--- WORK INSTRUCTION ---
Can you restate the lines of the entries below, word for word, from the first one through the line that includes "Relaxation of a"?

[INFORMATION SUPPLIED Boundary: Start]

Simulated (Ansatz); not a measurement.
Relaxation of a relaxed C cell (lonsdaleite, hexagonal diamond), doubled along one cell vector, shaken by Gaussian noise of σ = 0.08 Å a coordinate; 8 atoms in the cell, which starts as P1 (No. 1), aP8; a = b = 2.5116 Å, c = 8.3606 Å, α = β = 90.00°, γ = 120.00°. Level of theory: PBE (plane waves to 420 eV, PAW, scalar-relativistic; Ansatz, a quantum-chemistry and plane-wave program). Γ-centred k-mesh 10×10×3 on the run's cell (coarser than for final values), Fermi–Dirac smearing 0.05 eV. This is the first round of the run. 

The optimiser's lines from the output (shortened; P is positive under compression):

[INFORMATION SUPPLIED Boundary: End]

--- WRITTEN RESPONSE ---
Simulated (Ansatz); not a measurement.
Relaxation of a relaxed C cell (lonsdaleite, hexagonal diamond), doubled along one cell vector, shaken by Gaussian noise of σ = 0.08 Å a coordinate; 8 atoms in the cell, which starts as P1 (No. 1), aP8; a = b = 2.5116 Å, c = 8.3606 Å, α = β = 90.00°, γ = 120.00°. Level of theory: PBE (plane waves to 420 eV, PAW, scalar-relativistic; Ansatz, a quantum-chemistry and plane-wave program). Γ-centred k-mesh 10×10×3 on the run's cell (coarser than for final values), Fermi–Dirac smearing 0.05 eV. This is the first round of the run. 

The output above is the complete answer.